»»

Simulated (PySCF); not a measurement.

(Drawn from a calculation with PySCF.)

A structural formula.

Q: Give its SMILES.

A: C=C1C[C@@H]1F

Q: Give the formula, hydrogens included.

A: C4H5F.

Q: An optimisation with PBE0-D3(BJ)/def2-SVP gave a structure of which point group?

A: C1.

««

## WORK TASK
Please print the lines from the start of the records up to and including the line with "Q: An optimisation", copying each one exactly and leaving out the rest.

## ANSWER SPACE
Simulated (PySCF); not a measurement.

(Drawn from a calculation with PySCF.)

A structural formula.

Q: Give its SMILES.

A: C=C1C[C@@H]1F

Q: Give the formula, hydrogens included.

A: C4H5F.

Q: An optimisation with PBE0-D3(BJ)/def2-SVP gave a structure of which point group?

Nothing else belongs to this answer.